- **TASK ITEM**
Scan the records below for the line with "Program: Ansatz 0.2.0." and the line with "It takes space". Repeat those two lines and every line between them exactly, and nothing else.

·····

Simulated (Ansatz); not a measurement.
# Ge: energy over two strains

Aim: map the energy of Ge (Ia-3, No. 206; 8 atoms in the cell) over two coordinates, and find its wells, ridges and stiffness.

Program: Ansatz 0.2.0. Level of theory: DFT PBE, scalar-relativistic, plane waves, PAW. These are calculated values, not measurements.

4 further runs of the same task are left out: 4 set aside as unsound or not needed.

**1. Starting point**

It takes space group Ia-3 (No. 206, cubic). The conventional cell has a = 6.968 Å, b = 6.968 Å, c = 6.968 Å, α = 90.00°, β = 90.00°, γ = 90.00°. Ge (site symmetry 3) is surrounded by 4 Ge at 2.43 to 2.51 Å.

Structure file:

·····

- **WORKED SOLUTION**
Program: Ansatz 0.2.0. Level of theory: DFT PBE, scalar-relativistic, plane waves, PAW. These are calculated values, not measurements.

4 further runs of the same task are left out: 4 set aside as unsound or not needed.

**1. Starting point**

It takes space group Ia-3 (No. 206, cubic). The conventional cell has a = 6.968 Å, b = 6.968 Å, c = 6.968 Å, α = 90.00°, β = 90.00°, γ = 90.00°. Ge (site symmetry 3) is surrounded by 4 Ge at 2.43 to 2.51 Å.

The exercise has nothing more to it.